[[ Information given, beginning ]]

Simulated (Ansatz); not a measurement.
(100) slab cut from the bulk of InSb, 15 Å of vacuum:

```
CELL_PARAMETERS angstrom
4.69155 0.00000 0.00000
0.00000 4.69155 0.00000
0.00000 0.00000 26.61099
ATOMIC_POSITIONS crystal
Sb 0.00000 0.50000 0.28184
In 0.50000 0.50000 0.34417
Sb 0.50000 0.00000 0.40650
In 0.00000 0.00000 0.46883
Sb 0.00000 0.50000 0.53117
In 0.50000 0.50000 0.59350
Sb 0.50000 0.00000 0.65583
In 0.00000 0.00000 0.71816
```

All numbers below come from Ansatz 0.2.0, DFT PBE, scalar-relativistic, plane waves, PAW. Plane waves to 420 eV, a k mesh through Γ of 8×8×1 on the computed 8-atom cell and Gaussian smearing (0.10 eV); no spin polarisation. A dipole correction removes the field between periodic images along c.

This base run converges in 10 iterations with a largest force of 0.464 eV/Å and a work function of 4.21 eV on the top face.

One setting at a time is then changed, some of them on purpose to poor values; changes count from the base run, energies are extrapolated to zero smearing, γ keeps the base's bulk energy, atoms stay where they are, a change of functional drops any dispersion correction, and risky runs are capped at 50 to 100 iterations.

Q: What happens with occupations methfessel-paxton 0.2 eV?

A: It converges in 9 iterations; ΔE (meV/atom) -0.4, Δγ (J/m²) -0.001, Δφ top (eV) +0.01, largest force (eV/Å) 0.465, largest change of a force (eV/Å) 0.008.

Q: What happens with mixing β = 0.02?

[[ Information given, end ]]

■ Activity
Out of the listing above, reproduce exactly the lines from the one with "One setting at" up to and including the one with "A: It converges".

■ Answer area
One setting at a time is then changed, some of them on purpose to poor values; changes count from the base run, energies are extrapolated to zero smearing, γ keeps the base's bulk energy, atoms stay where they are, a change of functional drops any dispersion correction, and risky runs are capped at 50 to 100 iterations.

Q: What happens with occupations methfessel-paxton 0.2 eV?

A: It converges in 9 iterations; ΔE (meV/atom) -0.4, Δγ (J/m²) -0.001, Δφ top (eV) +0.01, largest force (eV/Å) 0.465, largest change of a force (eV/Å) 0.008.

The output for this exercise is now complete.